Listed records:
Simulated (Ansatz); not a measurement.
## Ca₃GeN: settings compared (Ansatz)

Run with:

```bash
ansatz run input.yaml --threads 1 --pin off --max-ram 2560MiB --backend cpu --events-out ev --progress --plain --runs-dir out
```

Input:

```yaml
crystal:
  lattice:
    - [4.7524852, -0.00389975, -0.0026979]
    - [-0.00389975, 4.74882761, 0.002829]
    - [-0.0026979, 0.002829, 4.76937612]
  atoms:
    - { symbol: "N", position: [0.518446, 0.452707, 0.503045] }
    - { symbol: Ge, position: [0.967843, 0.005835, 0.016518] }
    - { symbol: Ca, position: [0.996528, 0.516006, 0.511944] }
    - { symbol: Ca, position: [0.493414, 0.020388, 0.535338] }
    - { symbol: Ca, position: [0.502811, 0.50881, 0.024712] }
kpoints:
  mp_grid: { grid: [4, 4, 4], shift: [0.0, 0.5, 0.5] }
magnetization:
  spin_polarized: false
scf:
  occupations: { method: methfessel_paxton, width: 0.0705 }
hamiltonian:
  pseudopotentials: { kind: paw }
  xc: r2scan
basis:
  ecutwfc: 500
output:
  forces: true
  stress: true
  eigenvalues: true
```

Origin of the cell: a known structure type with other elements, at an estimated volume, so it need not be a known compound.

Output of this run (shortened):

Assignment:
Send back an exact copy of only the lines from the line with "## Ca₃GeN: settings compared (Ansatz)" up to and including the line with "Origin of the" in the data above.

Expected answer:
## Ca₃GeN: settings compared (Ansatz)

Run with:

```bash
ansatz run input.yaml --threads 1 --pin off --max-ram 2560MiB --backend cpu --events-out ev --progress --plain --runs-dir out
```

Input:

```yaml
crystal:
  lattice:
    - [4.7524852, -0.00389975, -0.0026979]
    - [-0.00389975, 4.74882761, 0.002829]
    - [-0.0026979, 0.002829, 4.76937612]
  atoms:
    - { symbol: "N", position: [0.518446, 0.452707, 0.503045] }
    - { symbol: Ge, position: [0.967843, 0.005835, 0.016518] }
    - { symbol: Ca, position: [0.996528, 0.516006, 0.511944] }
    - { symbol: Ca, position: [0.493414, 0.020388, 0.535338] }
    - { symbol: Ca, position: [0.502811, 0.50881, 0.024712] }
kpoints:
  mp_grid: { grid: [4, 4, 4], shift: [0.0, 0.5, 0.5] }
magnetization:
  spin_polarized: false
scf:
  occupations: { method: methfessel_paxton, width: 0.0705 }
hamiltonian:
  pseudopotentials: { kind: paw }
  xc: r2scan
basis:
  ecutwfc: 500
output:
  forces: true
  stress: true
  eigenvalues: true
```

Origin of the cell: a known structure type with other elements, at an estimated volume, so it need not be a known compound.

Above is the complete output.